- [Exercise]:
In the material below, the required lines run from the one containing "Crystal: HfC5." through the one containing "Functional | PBE |". Copy those lines exactly, ends included, and nothing else.

§ §

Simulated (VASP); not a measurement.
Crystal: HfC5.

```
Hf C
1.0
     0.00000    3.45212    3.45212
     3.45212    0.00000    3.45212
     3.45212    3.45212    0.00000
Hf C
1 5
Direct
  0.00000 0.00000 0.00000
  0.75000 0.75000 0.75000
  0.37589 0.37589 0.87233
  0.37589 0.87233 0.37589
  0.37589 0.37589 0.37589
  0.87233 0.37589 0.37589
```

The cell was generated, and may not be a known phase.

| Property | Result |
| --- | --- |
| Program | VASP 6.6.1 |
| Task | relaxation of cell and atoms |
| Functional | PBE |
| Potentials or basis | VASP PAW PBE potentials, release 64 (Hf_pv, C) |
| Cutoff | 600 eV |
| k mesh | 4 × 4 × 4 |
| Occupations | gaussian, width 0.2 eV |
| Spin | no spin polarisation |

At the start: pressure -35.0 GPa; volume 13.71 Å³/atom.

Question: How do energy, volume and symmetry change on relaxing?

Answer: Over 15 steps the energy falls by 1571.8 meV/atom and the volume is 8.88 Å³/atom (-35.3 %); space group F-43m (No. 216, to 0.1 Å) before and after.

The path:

§ §

- [Your solution]:
Crystal: HfC5.

```
Hf C
1.0
     0.00000    3.45212    3.45212
     3.45212    0.00000    3.45212
     3.45212    3.45212    0.00000
Hf C
1 5
Direct
  0.00000 0.00000 0.00000
  0.75000 0.75000 0.75000
  0.37589 0.37589 0.87233
  0.37589 0.87233 0.37589
  0.37589 0.37589 0.37589
  0.87233 0.37589 0.37589
```

The cell was generated, and may not be a known phase.

| Property | Result |
| --- | --- |
| Program | VASP 6.6.1 |
| Task | relaxation of cell and atoms |
| Functional | PBE |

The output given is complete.